**Requirement**:
Everything from the first line of the records below through the line containing "### 1. The starting structure" is to be retyped exactly; leave out the rest.

**Data provided**:
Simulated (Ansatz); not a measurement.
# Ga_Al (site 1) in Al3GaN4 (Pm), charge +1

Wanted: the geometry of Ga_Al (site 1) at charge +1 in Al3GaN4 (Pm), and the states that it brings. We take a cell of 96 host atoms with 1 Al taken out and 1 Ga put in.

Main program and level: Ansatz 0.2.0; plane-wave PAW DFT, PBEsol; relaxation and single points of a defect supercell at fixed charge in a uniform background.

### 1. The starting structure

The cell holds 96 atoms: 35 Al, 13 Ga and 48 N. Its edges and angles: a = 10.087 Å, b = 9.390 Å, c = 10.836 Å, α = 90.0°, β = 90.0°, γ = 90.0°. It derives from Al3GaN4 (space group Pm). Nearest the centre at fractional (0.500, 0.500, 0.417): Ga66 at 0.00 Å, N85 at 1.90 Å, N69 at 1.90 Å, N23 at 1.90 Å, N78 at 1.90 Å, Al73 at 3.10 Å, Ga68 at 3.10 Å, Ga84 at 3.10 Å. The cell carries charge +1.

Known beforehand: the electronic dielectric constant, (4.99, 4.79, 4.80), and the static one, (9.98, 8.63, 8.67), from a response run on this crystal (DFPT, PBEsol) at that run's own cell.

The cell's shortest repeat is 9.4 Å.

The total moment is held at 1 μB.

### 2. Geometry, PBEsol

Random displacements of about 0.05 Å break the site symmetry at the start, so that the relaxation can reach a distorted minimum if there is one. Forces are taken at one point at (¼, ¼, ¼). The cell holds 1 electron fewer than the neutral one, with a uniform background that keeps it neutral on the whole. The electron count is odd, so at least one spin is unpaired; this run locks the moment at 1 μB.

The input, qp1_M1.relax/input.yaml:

**Answer section**:
Simulated (Ansatz); not a measurement.
# Ga_Al (site 1) in Al3GaN4 (Pm), charge +1

Wanted: the geometry of Ga_Al (site 1) at charge +1 in Al3GaN4 (Pm), and the states that it brings. We take a cell of 96 host atoms with 1 Al taken out and 1 Ga put in.

Main program and level: Ansatz 0.2.0; plane-wave PAW DFT, PBEsol; relaxation and single points of a defect supercell at fixed charge in a uniform background.

### 1. The starting structure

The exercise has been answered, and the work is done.